* [DATA FOR REVIEW]:
○ ○ ○ ○ ○ ○ ○
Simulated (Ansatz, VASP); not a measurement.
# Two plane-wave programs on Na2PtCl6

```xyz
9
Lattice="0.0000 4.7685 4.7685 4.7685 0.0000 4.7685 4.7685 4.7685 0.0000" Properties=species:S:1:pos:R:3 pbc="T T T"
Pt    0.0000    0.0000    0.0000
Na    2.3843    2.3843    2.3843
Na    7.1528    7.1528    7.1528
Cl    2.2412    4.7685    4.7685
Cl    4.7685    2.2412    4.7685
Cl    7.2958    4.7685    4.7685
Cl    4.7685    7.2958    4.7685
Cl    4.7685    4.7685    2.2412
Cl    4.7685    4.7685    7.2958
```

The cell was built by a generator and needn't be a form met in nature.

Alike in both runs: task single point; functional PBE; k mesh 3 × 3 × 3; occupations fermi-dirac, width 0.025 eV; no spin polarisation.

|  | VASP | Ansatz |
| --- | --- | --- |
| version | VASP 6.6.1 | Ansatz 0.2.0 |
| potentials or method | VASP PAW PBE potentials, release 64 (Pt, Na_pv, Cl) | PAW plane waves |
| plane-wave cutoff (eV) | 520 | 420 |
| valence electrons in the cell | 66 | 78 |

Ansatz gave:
○ ○ ○ ○ ○ ○ ○

* [WORK ITEM]: Output should match, line for line, the stretch of the material above from the line holding "# Two plane-wave programs on Na2PtCl6" through the line holding "plane waves |".

* [WRITTEN SOLUTION]:
# Two plane-wave programs on Na2PtCl6

```xyz
9
Lattice="0.0000 4.7685 4.7685 4.7685 0.0000 4.7685 4.7685 4.7685 0.0000" Properties=species:S:1:pos:R:3 pbc="T T T"
Pt    0.0000    0.0000    0.0000
Na    2.3843    2.3843    2.3843
Na    7.1528    7.1528    7.1528
Cl    2.2412    4.7685    4.7685
Cl    4.7685    2.2412    4.7685
Cl    7.2958    4.7685    4.7685
Cl    4.7685    7.2958    4.7685
Cl    4.7685    4.7685    2.2412
Cl    4.7685    4.7685    7.2958
```

The cell was built by a generator and needn't be a form met in nature.

Alike in both runs: task single point; functional PBE; k mesh 3 × 3 × 3; occupations fermi-dirac, width 0.025 eV; no spin polarisation.

|  | VASP | Ansatz |
| --- | --- | --- |
| version | VASP 6.6.1 | Ansatz 0.2.0 |
| potentials or method | VASP PAW PBE potentials, release 64 (Pt, Na_pv, Cl) | PAW plane waves |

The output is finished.